ASSIGNED TASK:
Each entry below is to be copied verbatim.

INFORMATION PROVIDED:
- - -

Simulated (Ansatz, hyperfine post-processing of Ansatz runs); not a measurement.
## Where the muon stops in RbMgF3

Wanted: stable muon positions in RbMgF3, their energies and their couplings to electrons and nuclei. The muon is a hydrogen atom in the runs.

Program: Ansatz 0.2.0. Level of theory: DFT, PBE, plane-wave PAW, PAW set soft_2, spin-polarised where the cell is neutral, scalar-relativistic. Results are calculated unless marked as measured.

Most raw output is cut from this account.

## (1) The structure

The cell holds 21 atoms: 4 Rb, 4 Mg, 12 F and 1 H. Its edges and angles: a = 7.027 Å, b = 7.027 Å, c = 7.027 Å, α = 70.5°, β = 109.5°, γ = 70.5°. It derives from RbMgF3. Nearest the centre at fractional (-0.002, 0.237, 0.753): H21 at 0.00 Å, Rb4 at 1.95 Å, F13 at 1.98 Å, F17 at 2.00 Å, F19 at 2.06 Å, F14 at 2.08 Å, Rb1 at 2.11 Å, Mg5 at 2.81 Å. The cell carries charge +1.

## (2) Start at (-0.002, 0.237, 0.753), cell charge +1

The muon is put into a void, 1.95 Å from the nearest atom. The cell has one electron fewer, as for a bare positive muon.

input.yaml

- - -

EXPECTED ANSWER:
Simulated (Ansatz, hyperfine post-processing of Ansatz runs); not a measurement.
## Where the muon stops in RbMgF3

Wanted: stable muon positions in RbMgF3, their energies and their couplings to electrons and nuclei. The muon is a hydrogen atom in the runs.

Program: Ansatz 0.2.0. Level of theory: DFT, PBE, plane-wave PAW, PAW set soft_2, spin-polarised where the cell is neutral, scalar-relativistic. Results are calculated unless marked as measured.

Most raw output is cut from this account.

## (1) The structure

The cell holds 21 atoms: 4 Rb, 4 Mg, 12 F and 1 H. Its edges and angles: a = 7.027 Å, b = 7.027 Å, c = 7.027 Å, α = 70.5°, β = 109.5°, γ = 70.5°. It derives from RbMgF3. Nearest the centre at fractional (-0.002, 0.237, 0.753): H21 at 0.00 Å, Rb4 at 1.95 Å, F13 at 1.98 Å, F17 at 2.00 Å, F19 at 2.06 Å, F14 at 2.08 Å, Rb1 at 2.11 Å, Mg5 at 2.81 Å. The cell carries charge +1.

## (2) Start at (-0.002, 0.237, 0.753), cell charge +1

The muon is put into a void, 1.95 Å from the nearest atom. The cell has one electron fewer, as for a bare positive muon.

input.yaml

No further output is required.